BEGIN

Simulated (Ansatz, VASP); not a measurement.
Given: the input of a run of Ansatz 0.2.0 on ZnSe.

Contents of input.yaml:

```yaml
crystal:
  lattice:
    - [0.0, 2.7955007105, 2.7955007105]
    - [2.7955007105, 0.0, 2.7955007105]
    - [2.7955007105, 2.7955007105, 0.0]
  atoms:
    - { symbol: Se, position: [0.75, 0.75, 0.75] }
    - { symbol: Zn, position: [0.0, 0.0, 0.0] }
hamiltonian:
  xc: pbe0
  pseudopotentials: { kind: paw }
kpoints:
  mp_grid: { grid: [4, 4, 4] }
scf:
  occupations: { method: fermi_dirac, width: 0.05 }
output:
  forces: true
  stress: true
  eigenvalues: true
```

END

_WORK ITEM_
Print all of the entries again, exactly as written.

_TASK ANSWER_
Simulated (Ansatz, VASP); not a measurement.
Given: the input of a run of Ansatz 0.2.0 on ZnSe.

Contents of input.yaml:

```yaml
crystal:
  lattice:
    - [0.0, 2.7955007105, 2.7955007105]
    - [2.7955007105, 0.0, 2.7955007105]
    - [2.7955007105, 2.7955007105, 0.0]
  atoms:
    - { symbol: Se, position: [0.75, 0.75, 0.75] }
    - { symbol: Zn, position: [0.0, 0.0, 0.0] }
hamiltonian:
  xc: pbe0
  pseudopotentials: { kind: paw }
kpoints:
  mp_grid: { grid: [4, 4, 4] }
scf:
  occupations: { method: fermi_dirac, width: 0.05 }
output:
  forces: true
  stress: true
  eigenvalues: true
```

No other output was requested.